== Requirement ==
Write out exactly the lines of the entries below from the one holding "-28.5 | 24.8 |" to the one holding "-28.0 | 43.8 |", inclusive, and leave out all other lines.

== Record excerpts ==
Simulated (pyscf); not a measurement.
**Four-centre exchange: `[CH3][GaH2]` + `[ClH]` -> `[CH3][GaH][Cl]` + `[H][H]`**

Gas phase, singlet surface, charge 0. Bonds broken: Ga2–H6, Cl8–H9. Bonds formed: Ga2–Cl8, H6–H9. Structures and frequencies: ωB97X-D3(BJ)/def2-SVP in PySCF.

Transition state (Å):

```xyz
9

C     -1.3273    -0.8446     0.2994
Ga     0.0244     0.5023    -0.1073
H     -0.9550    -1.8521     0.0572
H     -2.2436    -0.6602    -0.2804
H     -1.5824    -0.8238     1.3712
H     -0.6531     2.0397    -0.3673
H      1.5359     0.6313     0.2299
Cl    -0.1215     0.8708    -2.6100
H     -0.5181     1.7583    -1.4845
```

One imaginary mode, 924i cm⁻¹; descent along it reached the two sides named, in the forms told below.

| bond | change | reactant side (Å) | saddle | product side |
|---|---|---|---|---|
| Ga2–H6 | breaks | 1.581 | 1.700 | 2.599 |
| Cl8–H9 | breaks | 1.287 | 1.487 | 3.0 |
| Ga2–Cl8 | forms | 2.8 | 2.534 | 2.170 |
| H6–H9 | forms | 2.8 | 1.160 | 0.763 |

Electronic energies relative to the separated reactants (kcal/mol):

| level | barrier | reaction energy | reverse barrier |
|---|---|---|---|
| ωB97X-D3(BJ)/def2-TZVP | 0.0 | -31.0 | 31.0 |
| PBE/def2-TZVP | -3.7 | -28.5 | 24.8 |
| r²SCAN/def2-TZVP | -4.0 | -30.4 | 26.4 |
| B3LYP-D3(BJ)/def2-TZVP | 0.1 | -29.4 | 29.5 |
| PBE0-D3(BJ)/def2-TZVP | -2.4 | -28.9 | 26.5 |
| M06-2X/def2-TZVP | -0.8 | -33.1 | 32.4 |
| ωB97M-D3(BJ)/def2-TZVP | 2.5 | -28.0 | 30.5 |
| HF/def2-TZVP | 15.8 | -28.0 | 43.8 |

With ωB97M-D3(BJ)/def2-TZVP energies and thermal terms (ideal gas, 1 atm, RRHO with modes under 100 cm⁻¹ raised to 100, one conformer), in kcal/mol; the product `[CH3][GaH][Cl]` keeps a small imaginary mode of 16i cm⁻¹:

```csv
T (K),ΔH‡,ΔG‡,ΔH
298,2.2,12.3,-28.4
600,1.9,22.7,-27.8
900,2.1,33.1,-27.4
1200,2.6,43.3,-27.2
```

== Exercise output ==
| PBE/def2-TZVP | -3.7 | -28.5 | 24.8 |
| r²SCAN/def2-TZVP | -4.0 | -30.4 | 26.4 |
| B3LYP-D3(BJ)/def2-TZVP | 0.1 | -29.4 | 29.5 |
| PBE0-D3(BJ)/def2-TZVP | -2.4 | -28.9 | 26.5 |
| M06-2X/def2-TZVP | -0.8 | -33.1 | 32.4 |
| ωB97M-D3(BJ)/def2-TZVP | 2.5 | -28.0 | 30.5 |
| HF/def2-TZVP | 15.8 | -28.0 | 43.8 |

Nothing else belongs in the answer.